[Work task] Transcribe every record verbatim.

Recorded information Start Marker

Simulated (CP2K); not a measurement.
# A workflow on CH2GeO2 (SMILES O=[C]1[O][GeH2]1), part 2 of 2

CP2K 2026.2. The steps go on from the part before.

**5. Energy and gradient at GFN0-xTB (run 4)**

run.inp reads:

Recorded information End Marker

[Task solution]
Simulated (CP2K); not a measurement.
# A workflow on CH2GeO2 (SMILES O=[C]1[O][GeH2]1), part 2 of 2

CP2K 2026.2. The steps go on from the part before.

**5. Energy and gradient at GFN0-xTB (run 4)**

run.inp reads:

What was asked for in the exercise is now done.